> _Brief_
Within the listing below, please copy exactly the lines between the line holding "PySCF was given" and the line holding "HOMO (eV) |", inclusive.

> _Excerpted data_
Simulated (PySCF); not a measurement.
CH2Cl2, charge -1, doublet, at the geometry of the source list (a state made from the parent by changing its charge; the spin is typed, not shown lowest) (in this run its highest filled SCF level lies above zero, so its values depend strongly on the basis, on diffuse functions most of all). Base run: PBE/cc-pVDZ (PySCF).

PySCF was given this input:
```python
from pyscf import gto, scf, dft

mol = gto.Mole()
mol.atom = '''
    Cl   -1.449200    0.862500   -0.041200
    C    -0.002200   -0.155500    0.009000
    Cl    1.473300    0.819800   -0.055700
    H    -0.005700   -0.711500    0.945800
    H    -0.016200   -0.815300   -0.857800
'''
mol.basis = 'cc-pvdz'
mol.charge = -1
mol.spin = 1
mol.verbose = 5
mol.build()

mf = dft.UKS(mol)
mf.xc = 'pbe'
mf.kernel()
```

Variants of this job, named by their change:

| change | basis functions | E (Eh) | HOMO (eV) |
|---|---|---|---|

> _Written answer_
PySCF was given this input:
```python
from pyscf import gto, scf, dft

mol = gto.Mole()
mol.atom = '''
    Cl   -1.449200    0.862500   -0.041200
    C    -0.002200   -0.155500    0.009000
    Cl    1.473300    0.819800   -0.055700
    H    -0.005700   -0.711500    0.945800
    H    -0.016200   -0.815300   -0.857800
'''
mol.basis = 'cc-pvdz'
mol.charge = -1
mol.spin = 1
mol.verbose = 5
mol.build()

mf = dft.UKS(mol)
mf.xc = 'pbe'
mf.kernel()
```

Variants of this job, named by their change:

| change | basis functions | E (Eh) | HOMO (eV) |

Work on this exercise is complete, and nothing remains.